## SUPPLIED ENTRIES
────────────────
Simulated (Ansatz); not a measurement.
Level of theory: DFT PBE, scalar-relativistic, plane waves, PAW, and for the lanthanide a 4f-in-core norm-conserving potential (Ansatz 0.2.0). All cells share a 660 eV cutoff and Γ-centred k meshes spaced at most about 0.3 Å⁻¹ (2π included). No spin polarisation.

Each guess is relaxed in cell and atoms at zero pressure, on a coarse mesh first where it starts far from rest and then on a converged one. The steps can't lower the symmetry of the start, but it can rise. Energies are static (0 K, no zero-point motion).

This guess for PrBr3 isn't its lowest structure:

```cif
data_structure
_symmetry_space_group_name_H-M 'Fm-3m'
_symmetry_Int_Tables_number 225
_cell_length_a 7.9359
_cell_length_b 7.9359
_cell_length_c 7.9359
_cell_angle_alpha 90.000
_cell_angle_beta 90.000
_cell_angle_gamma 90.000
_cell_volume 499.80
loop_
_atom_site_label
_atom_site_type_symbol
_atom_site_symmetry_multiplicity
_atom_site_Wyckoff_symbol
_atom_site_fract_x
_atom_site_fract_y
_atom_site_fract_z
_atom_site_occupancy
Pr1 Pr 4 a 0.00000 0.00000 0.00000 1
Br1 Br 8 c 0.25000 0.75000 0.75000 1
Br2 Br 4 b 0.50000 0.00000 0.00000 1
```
────────────────

## ACTIVITY
Copy each line of the data exactly, please.

## EXERCISE SOLUTION
Simulated (Ansatz); not a measurement.
Level of theory: DFT PBE, scalar-relativistic, plane waves, PAW, and for the lanthanide a 4f-in-core norm-conserving potential (Ansatz 0.2.0). All cells share a 660 eV cutoff and Γ-centred k meshes spaced at most about 0.3 Å⁻¹ (2π included). No spin polarisation.

Each guess is relaxed in cell and atoms at zero pressure, on a coarse mesh first where it starts far from rest and then on a converged one. The steps can't lower the symmetry of the start, but it can rise. Energies are static (0 K, no zero-point motion).

This guess for PrBr3 isn't its lowest structure:

```cif
data_structure
_symmetry_space_group_name_H-M 'Fm-3m'
_symmetry_Int_Tables_number 225
_cell_length_a 7.9359
_cell_length_b 7.9359
_cell_length_c 7.9359
_cell_angle_alpha 90.000
_cell_angle_beta 90.000
_cell_angle_gamma 90.000
_cell_volume 499.80
loop_
_atom_site_label
_atom_site_type_symbol
_atom_site_symmetry_multiplicity
_atom_site_Wyckoff_symbol
_atom_site_fract_x
_atom_site_fract_y
_atom_site_fract_z
_atom_site_occupancy
Pr1 Pr 4 a 0.00000 0.00000 0.00000 1
Br1 Br 8 c 0.25000 0.75000 0.75000 1
Br2 Br 4 b 0.50000 0.00000 0.00000 1
```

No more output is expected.